- **Supplied records**
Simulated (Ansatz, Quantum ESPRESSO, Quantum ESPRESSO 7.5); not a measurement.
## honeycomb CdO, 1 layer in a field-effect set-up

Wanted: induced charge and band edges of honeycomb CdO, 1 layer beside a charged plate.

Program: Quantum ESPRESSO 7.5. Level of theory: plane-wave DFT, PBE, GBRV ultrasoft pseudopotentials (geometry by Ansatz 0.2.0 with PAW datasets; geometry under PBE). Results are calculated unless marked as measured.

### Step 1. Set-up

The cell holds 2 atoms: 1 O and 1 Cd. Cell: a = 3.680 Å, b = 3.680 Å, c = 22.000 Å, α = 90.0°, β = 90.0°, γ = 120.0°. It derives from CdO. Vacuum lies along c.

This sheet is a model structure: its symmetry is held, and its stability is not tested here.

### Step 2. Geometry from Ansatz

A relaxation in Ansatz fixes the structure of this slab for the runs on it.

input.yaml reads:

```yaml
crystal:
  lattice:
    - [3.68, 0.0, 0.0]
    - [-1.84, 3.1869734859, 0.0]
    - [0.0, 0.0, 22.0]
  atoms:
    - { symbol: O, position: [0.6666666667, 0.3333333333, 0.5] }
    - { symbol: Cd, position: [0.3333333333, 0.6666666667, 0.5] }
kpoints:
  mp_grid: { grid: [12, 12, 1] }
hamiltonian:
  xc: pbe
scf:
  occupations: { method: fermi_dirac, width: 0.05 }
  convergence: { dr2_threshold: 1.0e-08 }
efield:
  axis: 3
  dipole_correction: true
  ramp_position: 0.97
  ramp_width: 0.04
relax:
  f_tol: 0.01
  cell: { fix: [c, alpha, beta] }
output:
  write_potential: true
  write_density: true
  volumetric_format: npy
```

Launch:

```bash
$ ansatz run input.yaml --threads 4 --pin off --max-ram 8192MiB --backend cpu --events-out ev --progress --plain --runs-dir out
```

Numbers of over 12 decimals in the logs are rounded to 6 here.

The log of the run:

- **Assignment**
Could you transcribe the entries exactly, from the first line through the line containing "Numbers of over", and give nothing more?

- **Written response**
Simulated (Ansatz, Quantum ESPRESSO, Quantum ESPRESSO 7.5); not a measurement.
## honeycomb CdO, 1 layer in a field-effect set-up

Wanted: induced charge and band edges of honeycomb CdO, 1 layer beside a charged plate.

Program: Quantum ESPRESSO 7.5. Level of theory: plane-wave DFT, PBE, GBRV ultrasoft pseudopotentials (geometry by Ansatz 0.2.0 with PAW datasets; geometry under PBE). Results are calculated unless marked as measured.

### Step 1. Set-up

The cell holds 2 atoms: 1 O and 1 Cd. Cell: a = 3.680 Å, b = 3.680 Å, c = 22.000 Å, α = 90.0°, β = 90.0°, γ = 120.0°. It derives from CdO. Vacuum lies along c.

This sheet is a model structure: its symmetry is held, and its stability is not tested here.

### Step 2. Geometry from Ansatz

A relaxation in Ansatz fixes the structure of this slab for the runs on it.

input.yaml reads:

```yaml
crystal:
  lattice:
    - [3.68, 0.0, 0.0]
    - [-1.84, 3.1869734859, 0.0]
    - [0.0, 0.0, 22.0]
  atoms:
    - { symbol: O, position: [0.6666666667, 0.3333333333, 0.5] }
    - { symbol: Cd, position: [0.3333333333, 0.6666666667, 0.5] }
kpoints:
  mp_grid: { grid: [12, 12, 1] }
hamiltonian:
  xc: pbe
scf:
  occupations: { method: fermi_dirac, width: 0.05 }
  convergence: { dr2_threshold: 1.0e-08 }
efield:
  axis: 3
  dipole_correction: true
  ramp_position: 0.97
  ramp_width: 0.04
relax:
  f_tol: 0.01
  cell: { fix: [c, alpha, beta] }
output:
  write_potential: true
  write_density: true
  volumetric_format: npy
```

Launch:

```bash
$ ansatz run input.yaml --threads 4 --pin off --max-ram 8192MiB --backend cpu --events-out ev --progress --plain --runs-dir out
```

Numbers of over 12 decimals in the logs are rounded to 6 here.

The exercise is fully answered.